Give again only those lines from the start of the entries through the line holding "These are results", leaving them as they are.

Start of Block
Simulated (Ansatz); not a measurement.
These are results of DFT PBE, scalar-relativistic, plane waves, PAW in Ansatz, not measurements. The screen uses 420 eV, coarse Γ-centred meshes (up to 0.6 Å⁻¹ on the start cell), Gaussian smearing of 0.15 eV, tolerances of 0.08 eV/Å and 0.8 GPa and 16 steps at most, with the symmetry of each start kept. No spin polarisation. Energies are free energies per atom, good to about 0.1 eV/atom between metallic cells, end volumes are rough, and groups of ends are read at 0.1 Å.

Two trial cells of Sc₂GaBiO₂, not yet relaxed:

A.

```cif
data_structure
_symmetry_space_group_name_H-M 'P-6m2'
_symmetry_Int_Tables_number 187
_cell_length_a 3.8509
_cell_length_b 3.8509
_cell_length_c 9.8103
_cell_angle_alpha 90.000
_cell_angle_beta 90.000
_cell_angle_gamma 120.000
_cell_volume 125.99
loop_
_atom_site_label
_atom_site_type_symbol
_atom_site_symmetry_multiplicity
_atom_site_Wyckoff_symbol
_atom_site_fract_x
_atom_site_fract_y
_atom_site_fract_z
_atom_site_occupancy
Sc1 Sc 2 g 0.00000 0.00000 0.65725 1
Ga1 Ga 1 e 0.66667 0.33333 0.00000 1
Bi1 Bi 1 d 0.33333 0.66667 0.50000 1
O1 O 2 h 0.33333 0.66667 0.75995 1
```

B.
End of Block

--- ANSWER SECTION ---
Simulated (Ansatz); not a measurement.
These are results of DFT PBE, scalar-relativistic, plane waves, PAW in Ansatz, not measurements. The screen uses 420 eV, coarse Γ-centred meshes (up to 0.6 Å⁻¹ on the start cell), Gaussian smearing of 0.15 eV, tolerances of 0.08 eV/Å and 0.8 GPa and 16 steps at most, with the symmetry of each start kept. No spin polarisation. Energies are free energies per atom, good to about 0.1 eV/atom between metallic cells, end volumes are rough, and groups of ends are read at 0.1 Å.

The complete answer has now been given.